**Activity**
Exactly as given, reproduce the records in full.

-------- Excerpted records

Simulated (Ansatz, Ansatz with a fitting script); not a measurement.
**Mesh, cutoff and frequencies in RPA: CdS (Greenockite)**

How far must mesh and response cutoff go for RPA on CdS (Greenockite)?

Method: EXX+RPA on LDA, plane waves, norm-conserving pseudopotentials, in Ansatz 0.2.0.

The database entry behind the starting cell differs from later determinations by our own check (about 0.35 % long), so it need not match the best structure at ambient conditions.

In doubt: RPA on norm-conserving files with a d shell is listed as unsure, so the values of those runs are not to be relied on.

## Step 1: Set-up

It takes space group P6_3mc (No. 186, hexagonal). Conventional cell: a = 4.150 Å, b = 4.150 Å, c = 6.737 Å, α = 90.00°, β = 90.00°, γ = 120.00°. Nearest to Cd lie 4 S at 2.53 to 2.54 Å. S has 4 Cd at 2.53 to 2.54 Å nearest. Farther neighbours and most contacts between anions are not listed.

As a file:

----------------

**Response**
Simulated (Ansatz, Ansatz with a fitting script); not a measurement.
**Mesh, cutoff and frequencies in RPA: CdS (Greenockite)**

How far must mesh and response cutoff go for RPA on CdS (Greenockite)?

Method: EXX+RPA on LDA, plane waves, norm-conserving pseudopotentials, in Ansatz 0.2.0.

The database entry behind the starting cell differs from later determinations by our own check (about 0.35 % long), so it need not match the best structure at ambient conditions.

In doubt: RPA on norm-conserving files with a d shell is listed as unsure, so the values of those runs are not to be relied on.

## Step 1: Set-up

It takes space group P6_3mc (No. 186, hexagonal). Conventional cell: a = 4.150 Å, b = 4.150 Å, c = 6.737 Å, α = 90.00°, β = 90.00°, γ = 120.00°. Nearest to Cd lie 4 S at 2.53 to 2.54 Å. S has 4 Cd at 2.53 to 2.54 Å nearest. Farther neighbours and most contacts between anions are not listed.

As a file:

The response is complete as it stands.